> _Data shown_:
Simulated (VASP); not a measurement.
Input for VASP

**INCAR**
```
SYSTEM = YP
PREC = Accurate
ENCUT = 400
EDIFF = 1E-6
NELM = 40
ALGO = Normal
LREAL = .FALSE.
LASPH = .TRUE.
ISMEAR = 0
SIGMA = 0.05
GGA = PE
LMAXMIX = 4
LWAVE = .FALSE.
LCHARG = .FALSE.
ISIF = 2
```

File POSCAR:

> _Action item_: The records above are to be transcribed exactly and completely.

> _Result_:
Simulated (VASP); not a measurement.
Input for VASP

**INCAR**
```
SYSTEM = YP
PREC = Accurate
ENCUT = 400
EDIFF = 1E-6
NELM = 40
ALGO = Normal
LREAL = .FALSE.
LASPH = .TRUE.
ISMEAR = 0
SIGMA = 0.05
GGA = PE
LMAXMIX = 4
LWAVE = .FALSE.
LCHARG = .FALSE.
ISIF = 2
```

File POSCAR:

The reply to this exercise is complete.